» **Work request**:
Of the lines below, write out exactly those from the line with "7.46e-5 | <1e-9 |" through the line with "0 | 0.437 |", both included, and skip the rest.

» **Provided data**:
^^^^
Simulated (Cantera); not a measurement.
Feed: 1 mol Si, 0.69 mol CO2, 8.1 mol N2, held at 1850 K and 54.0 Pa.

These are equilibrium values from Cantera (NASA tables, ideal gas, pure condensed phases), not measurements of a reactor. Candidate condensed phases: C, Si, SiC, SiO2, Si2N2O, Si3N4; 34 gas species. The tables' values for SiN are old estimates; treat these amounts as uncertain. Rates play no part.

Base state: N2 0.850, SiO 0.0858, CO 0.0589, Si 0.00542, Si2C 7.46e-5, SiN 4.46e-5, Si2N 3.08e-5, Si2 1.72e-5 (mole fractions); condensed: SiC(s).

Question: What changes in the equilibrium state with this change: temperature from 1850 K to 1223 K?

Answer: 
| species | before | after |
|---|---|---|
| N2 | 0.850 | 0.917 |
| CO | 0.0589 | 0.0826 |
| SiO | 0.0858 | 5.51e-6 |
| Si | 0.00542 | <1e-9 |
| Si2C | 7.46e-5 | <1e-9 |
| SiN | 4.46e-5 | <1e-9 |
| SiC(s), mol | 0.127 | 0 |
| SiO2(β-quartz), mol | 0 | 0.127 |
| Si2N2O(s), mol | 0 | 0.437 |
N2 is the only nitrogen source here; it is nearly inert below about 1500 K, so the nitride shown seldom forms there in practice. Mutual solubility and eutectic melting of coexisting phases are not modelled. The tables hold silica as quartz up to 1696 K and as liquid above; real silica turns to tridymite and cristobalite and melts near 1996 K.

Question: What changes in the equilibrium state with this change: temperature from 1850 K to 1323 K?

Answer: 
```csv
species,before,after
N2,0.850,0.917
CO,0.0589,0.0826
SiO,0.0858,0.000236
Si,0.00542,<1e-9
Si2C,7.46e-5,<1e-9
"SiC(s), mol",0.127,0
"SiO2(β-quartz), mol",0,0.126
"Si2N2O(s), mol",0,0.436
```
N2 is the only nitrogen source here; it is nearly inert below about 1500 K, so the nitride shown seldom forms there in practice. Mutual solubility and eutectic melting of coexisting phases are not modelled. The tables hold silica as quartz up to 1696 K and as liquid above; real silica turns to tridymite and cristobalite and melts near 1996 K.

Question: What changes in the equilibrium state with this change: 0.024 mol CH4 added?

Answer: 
^^^^

» **Expected answer**:
| Si2C | 7.46e-5 | <1e-9 |
| SiN | 4.46e-5 | <1e-9 |
| SiC(s), mol | 0.127 | 0 |
| SiO2(β-quartz), mol | 0 | 0.127 |
| Si2N2O(s), mol | 0 | 0.437 |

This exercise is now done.